*WORK INSTRUCTION*: Nothing should be output except the lines from the top of the material below through the line that contains "Answer: 444.9 GPa.", each exactly as written.

___ RECORD SET ___

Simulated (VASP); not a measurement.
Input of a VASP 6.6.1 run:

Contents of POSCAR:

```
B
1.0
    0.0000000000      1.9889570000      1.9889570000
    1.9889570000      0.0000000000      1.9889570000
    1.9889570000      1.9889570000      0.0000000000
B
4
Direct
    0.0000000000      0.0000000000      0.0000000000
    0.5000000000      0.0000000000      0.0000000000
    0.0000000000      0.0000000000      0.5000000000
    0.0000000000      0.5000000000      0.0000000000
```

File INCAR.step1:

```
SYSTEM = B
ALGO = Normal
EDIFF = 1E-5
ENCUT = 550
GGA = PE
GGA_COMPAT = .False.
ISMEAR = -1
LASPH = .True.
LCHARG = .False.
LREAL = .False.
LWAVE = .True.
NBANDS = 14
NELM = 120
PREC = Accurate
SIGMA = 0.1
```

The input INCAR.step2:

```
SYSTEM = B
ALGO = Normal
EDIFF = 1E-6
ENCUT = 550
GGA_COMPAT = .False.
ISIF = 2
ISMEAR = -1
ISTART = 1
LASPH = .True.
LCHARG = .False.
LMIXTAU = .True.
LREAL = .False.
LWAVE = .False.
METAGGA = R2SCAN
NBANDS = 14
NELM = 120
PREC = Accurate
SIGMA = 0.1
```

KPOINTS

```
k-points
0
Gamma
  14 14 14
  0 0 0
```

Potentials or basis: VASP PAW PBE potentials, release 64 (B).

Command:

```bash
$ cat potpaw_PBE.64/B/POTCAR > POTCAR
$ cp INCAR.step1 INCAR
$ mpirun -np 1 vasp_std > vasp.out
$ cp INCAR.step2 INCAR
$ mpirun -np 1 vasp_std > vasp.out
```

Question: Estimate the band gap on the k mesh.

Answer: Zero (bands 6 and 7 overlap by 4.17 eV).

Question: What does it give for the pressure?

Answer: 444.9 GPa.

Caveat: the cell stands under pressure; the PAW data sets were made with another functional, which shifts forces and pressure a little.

___

*EXERCISE RESULT*:
Simulated (VASP); not a measurement.
Input of a VASP 6.6.1 run:

Contents of POSCAR:

```
B
1.0
    0.0000000000      1.9889570000      1.9889570000
    1.9889570000      0.0000000000      1.9889570000
    1.9889570000      1.9889570000      0.0000000000
B
4
Direct
    0.0000000000      0.0000000000      0.0000000000
    0.5000000000      0.0000000000      0.0000000000
    0.0000000000      0.0000000000      0.5000000000
    0.0000000000      0.5000000000      0.0000000000
```

File INCAR.step1:

```
SYSTEM = B
ALGO = Normal
EDIFF = 1E-5
ENCUT = 550
GGA = PE
GGA_COMPAT = .False.
ISMEAR = -1
LASPH = .True.
LCHARG = .False.
LREAL = .False.
LWAVE = .True.
NBANDS = 14
NELM = 120
PREC = Accurate
SIGMA = 0.1
```

The input INCAR.step2:

```
SYSTEM = B
ALGO = Normal
EDIFF = 1E-6
ENCUT = 550
GGA_COMPAT = .False.
ISIF = 2
ISMEAR = -1
ISTART = 1
LASPH = .True.
LCHARG = .False.
LMIXTAU = .True.
LREAL = .False.
LWAVE = .False.
METAGGA = R2SCAN
NBANDS = 14
NELM = 120
PREC = Accurate
SIGMA = 0.1
```

KPOINTS

```
k-points
0
Gamma
  14 14 14
  0 0 0
```

Potentials or basis: VASP PAW PBE potentials, release 64 (B).

Command:

```bash
$ cat potpaw_PBE.64/B/POTCAR > POTCAR
$ cp INCAR.step1 INCAR
$ mpirun -np 1 vasp_std > vasp.out
$ cp INCAR.step2 INCAR
$ mpirun -np 1 vasp_std > vasp.out
```

Question: Estimate the band gap on the k mesh.

Answer: Zero (bands 6 and 7 overlap by 4.17 eV).

Question: What does it give for the pressure?

Answer: 444.9 GPa.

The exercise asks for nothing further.